▶ **Given data**:
========================

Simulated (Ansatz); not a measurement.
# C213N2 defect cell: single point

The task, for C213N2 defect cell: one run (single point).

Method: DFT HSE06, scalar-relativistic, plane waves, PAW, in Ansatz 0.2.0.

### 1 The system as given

========================

In this exercise, repeat the entries above verbatim.

▶ **Exercise solution**:
Simulated (Ansatz); not a measurement.
# C213N2 defect cell: single point

The task, for C213N2 defect cell: one run (single point).

Method: DFT HSE06, scalar-relativistic, plane waves, PAW, in Ansatz 0.2.0.

### 1 The system as given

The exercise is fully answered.